ACTIVITY: Return exactly the listing's lines, from its first line to the line holding "Result: C_Q scales", ends included.

^^^^^^^^^^^^^^^^
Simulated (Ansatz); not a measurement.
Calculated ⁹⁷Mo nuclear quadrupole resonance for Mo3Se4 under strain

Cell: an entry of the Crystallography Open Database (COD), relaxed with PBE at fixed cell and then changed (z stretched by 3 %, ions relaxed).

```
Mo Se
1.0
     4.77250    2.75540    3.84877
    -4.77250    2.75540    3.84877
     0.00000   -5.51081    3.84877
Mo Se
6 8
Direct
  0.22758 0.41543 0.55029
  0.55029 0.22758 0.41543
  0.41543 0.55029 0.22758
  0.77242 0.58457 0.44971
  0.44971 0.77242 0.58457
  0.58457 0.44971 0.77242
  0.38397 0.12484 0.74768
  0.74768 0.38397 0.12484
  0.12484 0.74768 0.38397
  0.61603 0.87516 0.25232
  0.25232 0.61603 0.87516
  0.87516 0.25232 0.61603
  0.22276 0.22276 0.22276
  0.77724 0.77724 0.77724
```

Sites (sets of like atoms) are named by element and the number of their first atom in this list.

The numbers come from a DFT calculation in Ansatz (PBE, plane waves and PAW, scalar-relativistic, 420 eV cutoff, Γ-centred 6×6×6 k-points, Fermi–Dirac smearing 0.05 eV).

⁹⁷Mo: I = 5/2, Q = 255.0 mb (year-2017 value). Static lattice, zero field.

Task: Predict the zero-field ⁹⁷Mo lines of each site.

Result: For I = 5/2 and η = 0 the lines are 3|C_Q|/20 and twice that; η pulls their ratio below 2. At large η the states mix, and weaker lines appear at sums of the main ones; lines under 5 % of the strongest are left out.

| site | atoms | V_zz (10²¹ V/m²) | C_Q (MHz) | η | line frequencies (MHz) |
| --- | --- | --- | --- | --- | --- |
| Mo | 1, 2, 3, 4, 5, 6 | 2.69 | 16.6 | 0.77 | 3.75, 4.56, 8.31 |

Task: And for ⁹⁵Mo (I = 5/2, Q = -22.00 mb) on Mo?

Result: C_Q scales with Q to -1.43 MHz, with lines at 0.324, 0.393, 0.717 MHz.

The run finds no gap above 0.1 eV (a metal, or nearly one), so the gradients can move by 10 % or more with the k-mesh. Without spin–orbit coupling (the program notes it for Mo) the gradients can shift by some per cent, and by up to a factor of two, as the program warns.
^^^^^^^^^^^^^^^^

EXERCISE RESULT:
Simulated (Ansatz); not a measurement.
Calculated ⁹⁷Mo nuclear quadrupole resonance for Mo3Se4 under strain

Cell: an entry of the Crystallography Open Database (COD), relaxed with PBE at fixed cell and then changed (z stretched by 3 %, ions relaxed).

```
Mo Se
1.0
     4.77250    2.75540    3.84877
    -4.77250    2.75540    3.84877
     0.00000   -5.51081    3.84877
Mo Se
6 8
Direct
  0.22758 0.41543 0.55029
  0.55029 0.22758 0.41543
  0.41543 0.55029 0.22758
  0.77242 0.58457 0.44971
  0.44971 0.77242 0.58457
  0.58457 0.44971 0.77242
  0.38397 0.12484 0.74768
  0.74768 0.38397 0.12484
  0.12484 0.74768 0.38397
  0.61603 0.87516 0.25232
  0.25232 0.61603 0.87516
  0.87516 0.25232 0.61603
  0.22276 0.22276 0.22276
  0.77724 0.77724 0.77724
```

Sites (sets of like atoms) are named by element and the number of their first atom in this list.

The numbers come from a DFT calculation in Ansatz (PBE, plane waves and PAW, scalar-relativistic, 420 eV cutoff, Γ-centred 6×6×6 k-points, Fermi–Dirac smearing 0.05 eV).

⁹⁷Mo: I = 5/2, Q = 255.0 mb (year-2017 value). Static lattice, zero field.

Task: Predict the zero-field ⁹⁷Mo lines of each site.

Result: For I = 5/2 and η = 0 the lines are 3|C_Q|/20 and twice that; η pulls their ratio below 2. At large η the states mix, and weaker lines appear at sums of the main ones; lines under 5 % of the strongest are left out.

| site | atoms | V_zz (10²¹ V/m²) | C_Q (MHz) | η | line frequencies (MHz) |
| --- | --- | --- | --- | --- | --- |
| Mo | 1, 2, 3, 4, 5, 6 | 2.69 | 16.6 | 0.77 | 3.75, 4.56, 8.31 |

Task: And for ⁹⁵Mo (I = 5/2, Q = -22.00 mb) on Mo?

Result: C_Q scales with Q to -1.43 MHz, with lines at 0.324, 0.393, 0.717 MHz.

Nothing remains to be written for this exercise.